=== Assigned task ===
Give back the whole listing below exactly.

=== Recorded data ===
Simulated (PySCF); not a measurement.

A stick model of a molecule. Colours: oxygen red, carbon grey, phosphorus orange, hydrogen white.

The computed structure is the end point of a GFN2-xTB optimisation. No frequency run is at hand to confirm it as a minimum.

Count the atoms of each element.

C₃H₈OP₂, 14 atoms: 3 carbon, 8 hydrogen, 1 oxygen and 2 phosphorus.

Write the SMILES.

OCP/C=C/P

=== Answer space ===
Simulated (PySCF); not a measurement.

A stick model of a molecule. Colours: oxygen red, carbon grey, phosphorus orange, hydrogen white.

The computed structure is the end point of a GFN2-xTB optimisation. No frequency run is at hand to confirm it as a minimum.

Count the atoms of each element.

C₃H₈OP₂, 14 atoms: 3 carbon, 8 hydrogen, 1 oxygen and 2 phosphorus.

Write the SMILES.

OCP/C=C/P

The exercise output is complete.